RECORDS PROVIDED =>
#####
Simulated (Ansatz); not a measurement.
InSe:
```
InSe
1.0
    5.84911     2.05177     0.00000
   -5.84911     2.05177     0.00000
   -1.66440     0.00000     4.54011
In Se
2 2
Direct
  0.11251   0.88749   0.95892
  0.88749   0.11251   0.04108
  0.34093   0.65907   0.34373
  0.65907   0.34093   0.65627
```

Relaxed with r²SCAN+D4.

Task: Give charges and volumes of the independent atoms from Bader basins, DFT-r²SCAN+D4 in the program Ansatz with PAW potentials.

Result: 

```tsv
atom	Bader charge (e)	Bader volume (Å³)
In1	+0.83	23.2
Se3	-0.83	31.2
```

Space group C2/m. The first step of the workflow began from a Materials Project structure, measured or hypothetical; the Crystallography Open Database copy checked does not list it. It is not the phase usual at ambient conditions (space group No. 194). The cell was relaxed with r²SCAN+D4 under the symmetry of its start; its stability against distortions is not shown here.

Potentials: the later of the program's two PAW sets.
#####

EXERCISE =>
Give back exactly the lines of the listing above, starting with its first line and ending with the line that holds "Space group C2/m.".

TASK ANSWER =>
Simulated (Ansatz); not a measurement.
InSe:
```
InSe
1.0
    5.84911     2.05177     0.00000
   -5.84911     2.05177     0.00000
   -1.66440     0.00000     4.54011
In Se
2 2
Direct
  0.11251   0.88749   0.95892
  0.88749   0.11251   0.04108
  0.34093   0.65907   0.34373
  0.65907   0.34093   0.65627
```

Relaxed with r²SCAN+D4.

Task: Give charges and volumes of the independent atoms from Bader basins, DFT-r²SCAN+D4 in the program Ansatz with PAW potentials.

Result: 

```tsv
atom	Bader charge (e)	Bader volume (Å³)
In1	+0.83	23.2
Se3	-0.83	31.2
```

Space group C2/m. The first step of the workflow began from a Materials Project structure, measured or hypothetical; the Crystallography Open Database copy checked does not list it. It is not the phase usual at ambient conditions (space group No. 194). The cell was relaxed with r²SCAN+D4 under the symmetry of its start; its stability against distortions is not shown here.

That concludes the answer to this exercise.